*** RECORDED INFORMATION ***
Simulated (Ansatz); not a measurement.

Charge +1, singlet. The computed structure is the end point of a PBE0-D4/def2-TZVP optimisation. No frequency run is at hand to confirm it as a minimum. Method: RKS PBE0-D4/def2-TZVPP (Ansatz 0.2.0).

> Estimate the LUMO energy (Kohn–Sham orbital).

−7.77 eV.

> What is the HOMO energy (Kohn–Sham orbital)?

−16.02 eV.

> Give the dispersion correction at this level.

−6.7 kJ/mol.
***

- [WORK ITEM] Give back all of the entries above, unchanged in every word.

- [TASK RESULT]
Simulated (Ansatz); not a measurement.

Charge +1, singlet. The computed structure is the end point of a PBE0-D4/def2-TZVP optimisation. No frequency run is at hand to confirm it as a minimum. Method: RKS PBE0-D4/def2-TZVPP (Ansatz 0.2.0).

> Estimate the LUMO energy (Kohn–Sham orbital).

−7.77 eV.

> What is the HOMO energy (Kohn–Sham orbital)?

−16.02 eV.

> Give the dispersion correction at this level.

−6.7 kJ/mol.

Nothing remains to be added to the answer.